-- Assignment --
Give back an exact copy of the lines below, from the first through the line with "Bond lengths: O1–C2"; please stop there.

Content starts

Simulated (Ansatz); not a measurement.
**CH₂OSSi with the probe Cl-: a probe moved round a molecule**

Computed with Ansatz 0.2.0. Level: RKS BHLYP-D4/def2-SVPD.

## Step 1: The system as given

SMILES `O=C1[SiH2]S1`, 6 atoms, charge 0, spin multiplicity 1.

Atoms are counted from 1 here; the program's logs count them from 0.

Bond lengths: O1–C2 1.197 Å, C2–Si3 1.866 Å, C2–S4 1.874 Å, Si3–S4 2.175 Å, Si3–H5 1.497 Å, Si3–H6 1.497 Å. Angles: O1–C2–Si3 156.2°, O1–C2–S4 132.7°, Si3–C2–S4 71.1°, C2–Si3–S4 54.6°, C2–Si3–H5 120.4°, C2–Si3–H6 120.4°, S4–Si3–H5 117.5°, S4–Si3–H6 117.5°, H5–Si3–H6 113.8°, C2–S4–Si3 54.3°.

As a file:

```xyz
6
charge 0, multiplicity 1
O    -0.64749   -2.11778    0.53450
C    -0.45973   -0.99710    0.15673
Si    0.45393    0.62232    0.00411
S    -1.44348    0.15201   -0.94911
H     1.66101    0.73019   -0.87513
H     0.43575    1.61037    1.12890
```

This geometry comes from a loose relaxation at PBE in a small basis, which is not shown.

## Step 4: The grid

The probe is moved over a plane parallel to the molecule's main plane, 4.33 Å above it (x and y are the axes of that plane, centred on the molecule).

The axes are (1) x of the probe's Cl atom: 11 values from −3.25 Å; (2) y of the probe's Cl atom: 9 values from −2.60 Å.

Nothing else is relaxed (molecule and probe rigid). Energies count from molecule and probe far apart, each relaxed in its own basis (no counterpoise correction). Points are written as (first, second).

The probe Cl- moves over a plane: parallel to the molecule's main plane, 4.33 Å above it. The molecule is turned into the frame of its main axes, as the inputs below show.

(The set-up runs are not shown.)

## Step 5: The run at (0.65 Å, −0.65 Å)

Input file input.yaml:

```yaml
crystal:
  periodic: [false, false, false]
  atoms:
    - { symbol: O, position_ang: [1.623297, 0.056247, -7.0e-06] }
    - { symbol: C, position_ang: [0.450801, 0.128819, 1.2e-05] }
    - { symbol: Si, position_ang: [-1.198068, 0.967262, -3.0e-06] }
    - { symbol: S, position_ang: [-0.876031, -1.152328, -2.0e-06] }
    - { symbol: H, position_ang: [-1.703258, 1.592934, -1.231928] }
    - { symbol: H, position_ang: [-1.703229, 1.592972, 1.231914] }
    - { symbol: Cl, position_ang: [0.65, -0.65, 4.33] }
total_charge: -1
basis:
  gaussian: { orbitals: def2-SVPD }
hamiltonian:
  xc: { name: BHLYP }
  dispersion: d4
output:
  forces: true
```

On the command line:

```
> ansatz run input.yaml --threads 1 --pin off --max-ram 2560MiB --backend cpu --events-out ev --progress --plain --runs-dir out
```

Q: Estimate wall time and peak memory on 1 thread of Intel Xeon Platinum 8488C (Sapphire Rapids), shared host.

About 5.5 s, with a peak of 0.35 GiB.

Content ends

-- Task result --
Simulated (Ansatz); not a measurement.
**CH₂OSSi with the probe Cl-: a probe moved round a molecule**

Computed with Ansatz 0.2.0. Level: RKS BHLYP-D4/def2-SVPD.

## Step 1: The system as given

SMILES `O=C1[SiH2]S1`, 6 atoms, charge 0, spin multiplicity 1.

Atoms are counted from 1 here; the program's logs count them from 0.

Bond lengths: O1–C2 1.197 Å, C2–Si3 1.866 Å, C2–S4 1.874 Å, Si3–S4 2.175 Å, Si3–H5 1.497 Å, Si3–H6 1.497 Å. Angles: O1–C2–Si3 156.2°, O1–C2–S4 132.7°, Si3–C2–S4 71.1°, C2–Si3–S4 54.6°, C2–Si3–H5 120.4°, C2–Si3–H6 120.4°, S4–Si3–H5 117.5°, S4–Si3–H6 117.5°, H5–Si3–H6 113.8°, C2–S4–Si3 54.3°.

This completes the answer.